WORK REQUEST: The task calls for each record to be given again exactly.

SOURCE INFORMATION:
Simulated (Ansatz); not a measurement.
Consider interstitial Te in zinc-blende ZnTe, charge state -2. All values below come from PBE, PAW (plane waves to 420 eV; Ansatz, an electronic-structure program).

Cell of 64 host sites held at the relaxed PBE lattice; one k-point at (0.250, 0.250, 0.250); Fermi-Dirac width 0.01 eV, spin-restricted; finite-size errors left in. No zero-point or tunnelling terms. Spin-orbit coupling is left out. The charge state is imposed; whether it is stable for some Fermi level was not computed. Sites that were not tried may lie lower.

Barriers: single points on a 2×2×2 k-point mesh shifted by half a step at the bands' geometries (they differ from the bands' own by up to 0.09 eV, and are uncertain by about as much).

EXPECTED ANSWER:
Simulated (Ansatz); not a measurement.
Consider interstitial Te in zinc-blende ZnTe, charge state -2. All values below come from PBE, PAW (plane waves to 420 eV; Ansatz, an electronic-structure program).

Cell of 64 host sites held at the relaxed PBE lattice; one k-point at (0.250, 0.250, 0.250); Fermi-Dirac width 0.01 eV, spin-restricted; finite-size errors left in. No zero-point or tunnelling terms. Spin-orbit coupling is left out. The charge state is imposed; whether it is stable for some Fermi level was not computed. Sites that were not tried may lie lower.

Barriers: single points on a 2×2×2 k-point mesh shifted by half a step at the bands' geometries (they differ from the bands' own by up to 0.09 eV, and are uncertain by about as much).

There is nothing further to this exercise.